STUDY MATERIAL section start

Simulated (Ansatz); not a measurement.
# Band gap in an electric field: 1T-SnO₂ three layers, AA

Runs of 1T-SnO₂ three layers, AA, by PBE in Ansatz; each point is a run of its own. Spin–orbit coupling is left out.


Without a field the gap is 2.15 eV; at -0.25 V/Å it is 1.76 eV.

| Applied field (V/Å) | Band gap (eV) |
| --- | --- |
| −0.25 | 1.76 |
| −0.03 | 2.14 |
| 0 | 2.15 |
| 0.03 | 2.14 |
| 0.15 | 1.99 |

STUDY MATERIAL section end

- [REQUIREMENT]
Copy the entire listing exactly. Do not skip a line.

- [WRITTEN ANSWER]
Simulated (Ansatz); not a measurement.
# Band gap in an electric field: 1T-SnO₂ three layers, AA

Runs of 1T-SnO₂ three layers, AA, by PBE in Ansatz; each point is a run of its own. Spin–orbit coupling is left out.


Without a field the gap is 2.15 eV; at -0.25 V/Å it is 1.76 eV.

| Applied field (V/Å) | Band gap (eV) |
| --- | --- |
| −0.25 | 1.76 |
| −0.03 | 2.14 |
| 0 | 2.15 |
| 0.03 | 2.14 |
| 0.15 | 1.99 |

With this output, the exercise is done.